## [WORK INSTRUCTION]
Would you reproduce all of the entries below, character for character?

## [MATERIAL PROVIDED]
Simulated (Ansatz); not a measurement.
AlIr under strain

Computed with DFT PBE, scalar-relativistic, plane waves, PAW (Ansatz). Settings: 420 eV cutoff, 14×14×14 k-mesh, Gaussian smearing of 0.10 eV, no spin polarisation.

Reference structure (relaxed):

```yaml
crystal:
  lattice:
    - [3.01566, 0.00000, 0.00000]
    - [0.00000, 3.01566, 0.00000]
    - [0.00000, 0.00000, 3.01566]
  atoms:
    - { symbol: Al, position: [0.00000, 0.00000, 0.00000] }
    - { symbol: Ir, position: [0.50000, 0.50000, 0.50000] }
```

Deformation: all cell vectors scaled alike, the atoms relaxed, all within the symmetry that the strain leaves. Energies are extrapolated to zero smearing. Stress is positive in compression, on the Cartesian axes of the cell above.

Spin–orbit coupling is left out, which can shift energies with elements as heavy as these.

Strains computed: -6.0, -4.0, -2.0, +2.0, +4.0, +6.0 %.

## [SOLUTION]
Simulated (Ansatz); not a measurement.
AlIr under strain

Computed with DFT PBE, scalar-relativistic, plane waves, PAW (Ansatz). Settings: 420 eV cutoff, 14×14×14 k-mesh, Gaussian smearing of 0.10 eV, no spin polarisation.

Reference structure (relaxed):

```yaml
crystal:
  lattice:
    - [3.01566, 0.00000, 0.00000]
    - [0.00000, 3.01566, 0.00000]
    - [0.00000, 0.00000, 3.01566]
  atoms:
    - { symbol: Al, position: [0.00000, 0.00000, 0.00000] }
    - { symbol: Ir, position: [0.50000, 0.50000, 0.50000] }
```

Deformation: all cell vectors scaled alike, the atoms relaxed, all within the symmetry that the strain leaves. Energies are extrapolated to zero smearing. Stress is positive in compression, on the Cartesian axes of the cell above.

Spin–orbit coupling is left out, which can shift energies with elements as heavy as these.

Strains computed: -6.0, -4.0, -2.0, +2.0, +4.0, +6.0 %.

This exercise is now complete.